Work request: The entire listing below must be written out word for word.

Data supplied:

━━━━━━━━

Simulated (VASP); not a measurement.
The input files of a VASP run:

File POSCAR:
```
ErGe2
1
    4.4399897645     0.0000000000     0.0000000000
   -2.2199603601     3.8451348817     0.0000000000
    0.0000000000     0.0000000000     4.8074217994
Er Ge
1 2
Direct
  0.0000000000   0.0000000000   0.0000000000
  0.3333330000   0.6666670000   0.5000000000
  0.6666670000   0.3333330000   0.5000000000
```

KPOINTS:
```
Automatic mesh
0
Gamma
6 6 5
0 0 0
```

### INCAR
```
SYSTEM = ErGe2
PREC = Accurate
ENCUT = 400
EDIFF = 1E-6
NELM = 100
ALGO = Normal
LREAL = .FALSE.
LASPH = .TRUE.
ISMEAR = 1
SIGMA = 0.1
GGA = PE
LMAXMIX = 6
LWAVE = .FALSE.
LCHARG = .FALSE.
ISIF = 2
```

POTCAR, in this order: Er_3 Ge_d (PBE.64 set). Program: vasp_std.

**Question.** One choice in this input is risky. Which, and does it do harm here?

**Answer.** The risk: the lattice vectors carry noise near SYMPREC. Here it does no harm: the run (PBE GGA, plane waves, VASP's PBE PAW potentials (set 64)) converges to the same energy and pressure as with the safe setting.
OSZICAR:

━━━━━━━━

Exercise response:
Simulated (VASP); not a measurement.
The input files of a VASP run:

File POSCAR:
```
ErGe2
1
    4.4399897645     0.0000000000     0.0000000000
   -2.2199603601     3.8451348817     0.0000000000
    0.0000000000     0.0000000000     4.8074217994
Er Ge
1 2
Direct
  0.0000000000   0.0000000000   0.0000000000
  0.3333330000   0.6666670000   0.5000000000
  0.6666670000   0.3333330000   0.5000000000
```

KPOINTS:
```
Automatic mesh
0
Gamma
6 6 5
0 0 0
```

### INCAR
```
SYSTEM = ErGe2
PREC = Accurate
ENCUT = 400
EDIFF = 1E-6
NELM = 100
ALGO = Normal
LREAL = .FALSE.
LASPH = .TRUE.
ISMEAR = 1
SIGMA = 0.1
GGA = PE
LMAXMIX = 6
LWAVE = .FALSE.
LCHARG = .FALSE.
ISIF = 2
```

POTCAR, in this order: Er_3 Ge_d (PBE.64 set). Program: vasp_std.

**Question.** One choice in this input is risky. Which, and does it do harm here?

**Answer.** The risk: the lattice vectors carry noise near SYMPREC. Here it does no harm: the run (PBE GGA, plane waves, VASP's PBE PAW potentials (set 64)) converges to the same energy and pressure as with the safe setting.
OSZICAR:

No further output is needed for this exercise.